-- Assigned task --
Copy out each line from the start of the material below until the line with "and the stress.", that line included.

-- Dataset --
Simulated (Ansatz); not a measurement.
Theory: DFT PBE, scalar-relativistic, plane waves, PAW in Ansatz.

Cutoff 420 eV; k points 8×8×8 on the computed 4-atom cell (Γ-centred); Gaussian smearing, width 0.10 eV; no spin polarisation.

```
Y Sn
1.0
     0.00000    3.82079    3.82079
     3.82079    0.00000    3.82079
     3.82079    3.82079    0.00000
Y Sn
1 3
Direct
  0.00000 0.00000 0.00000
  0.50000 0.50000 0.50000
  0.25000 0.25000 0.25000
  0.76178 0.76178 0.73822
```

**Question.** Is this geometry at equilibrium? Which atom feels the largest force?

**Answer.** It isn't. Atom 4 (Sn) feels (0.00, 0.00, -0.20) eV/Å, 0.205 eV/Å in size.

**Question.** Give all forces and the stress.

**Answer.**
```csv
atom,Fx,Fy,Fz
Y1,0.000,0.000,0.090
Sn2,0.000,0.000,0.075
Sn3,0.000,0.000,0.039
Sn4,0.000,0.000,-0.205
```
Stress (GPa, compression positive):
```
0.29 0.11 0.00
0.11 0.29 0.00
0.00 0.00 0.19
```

-- Task response --
Simulated (Ansatz); not a measurement.
Theory: DFT PBE, scalar-relativistic, plane waves, PAW in Ansatz.

Cutoff 420 eV; k points 8×8×8 on the computed 4-atom cell (Γ-centred); Gaussian smearing, width 0.10 eV; no spin polarisation.

```
Y Sn
1.0
     0.00000    3.82079    3.82079
     3.82079    0.00000    3.82079
     3.82079    3.82079    0.00000
Y Sn
1 3
Direct
  0.00000 0.00000 0.00000
  0.50000 0.50000 0.50000
  0.25000 0.25000 0.25000
  0.76178 0.76178 0.73822
```

**Question.** Is this geometry at equilibrium? Which atom feels the largest force?

**Answer.** It isn't. Atom 4 (Sn) feels (0.00, 0.00, -0.20) eV/Å, 0.205 eV/Å in size.

**Question.** Give all forces and the stress.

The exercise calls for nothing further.